• **Supplied material**
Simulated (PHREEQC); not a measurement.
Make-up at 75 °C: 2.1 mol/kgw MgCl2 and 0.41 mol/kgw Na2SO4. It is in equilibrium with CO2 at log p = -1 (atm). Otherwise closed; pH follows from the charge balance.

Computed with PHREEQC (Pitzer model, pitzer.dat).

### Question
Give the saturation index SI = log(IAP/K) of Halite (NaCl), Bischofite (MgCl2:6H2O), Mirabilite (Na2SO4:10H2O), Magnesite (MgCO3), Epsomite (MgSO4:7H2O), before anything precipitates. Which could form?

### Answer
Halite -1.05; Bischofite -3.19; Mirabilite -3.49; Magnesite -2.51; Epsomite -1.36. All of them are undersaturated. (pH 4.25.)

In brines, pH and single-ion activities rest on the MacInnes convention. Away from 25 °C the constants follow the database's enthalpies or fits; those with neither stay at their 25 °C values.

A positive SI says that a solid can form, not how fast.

• **Work item**
Copy out the lines above exactly, beginning at the one that contains "Halite -1.05; Bischofite" and ending at the one that contains "In brines, pH".

• **Task response**
Halite -1.05; Bischofite -3.19; Mirabilite -3.49; Magnesite -2.51; Epsomite -1.36. All of them are undersaturated. (pH 4.25.)

In brines, pH and single-ion activities rest on the MacInnes convention. Away from 25 °C the constants follow the database's enthalpies or fits; those with neither stay at their 25 °C values.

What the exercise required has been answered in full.